REQUIREMENT:
For the entries below, the result should be an exact transcription of the lines from the one with "The numbers are" up to and including the one with "Held fixed: cell", and only those.

[GIVEN INFORMATION — start]

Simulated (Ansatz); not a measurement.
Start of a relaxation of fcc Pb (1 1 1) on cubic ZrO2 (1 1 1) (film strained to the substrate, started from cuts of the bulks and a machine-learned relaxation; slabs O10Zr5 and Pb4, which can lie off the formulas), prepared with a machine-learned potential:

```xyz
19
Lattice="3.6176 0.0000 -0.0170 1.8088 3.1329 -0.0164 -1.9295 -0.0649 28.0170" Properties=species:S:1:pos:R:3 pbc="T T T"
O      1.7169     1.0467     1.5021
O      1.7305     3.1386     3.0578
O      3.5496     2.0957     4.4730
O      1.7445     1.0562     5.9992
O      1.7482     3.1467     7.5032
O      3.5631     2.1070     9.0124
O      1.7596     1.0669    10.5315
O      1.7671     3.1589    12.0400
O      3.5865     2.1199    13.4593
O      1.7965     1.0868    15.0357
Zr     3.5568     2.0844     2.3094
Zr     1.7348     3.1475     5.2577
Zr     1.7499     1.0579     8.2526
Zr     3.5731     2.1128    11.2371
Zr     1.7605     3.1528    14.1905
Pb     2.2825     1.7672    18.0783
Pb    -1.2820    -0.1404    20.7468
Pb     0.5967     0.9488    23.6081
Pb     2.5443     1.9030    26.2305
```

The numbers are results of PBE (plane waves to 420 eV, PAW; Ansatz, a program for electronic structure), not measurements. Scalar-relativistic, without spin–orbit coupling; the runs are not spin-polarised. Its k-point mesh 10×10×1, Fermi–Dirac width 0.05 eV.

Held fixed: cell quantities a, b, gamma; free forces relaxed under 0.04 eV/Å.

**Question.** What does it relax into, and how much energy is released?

[GIVEN INFORMATION — finish]

TASK RESULT:
The numbers are results of PBE (plane waves to 420 eV, PAW; Ansatz, a program for electronic structure), not measurements. Scalar-relativistic, without spin–orbit coupling; the runs are not spin-polarised. Its k-point mesh 10×10×1, Fermi–Dirac width 0.05 eV.

Held fixed: cell quantities a, b, gamma; free forces relaxed under 0.04 eV/Å.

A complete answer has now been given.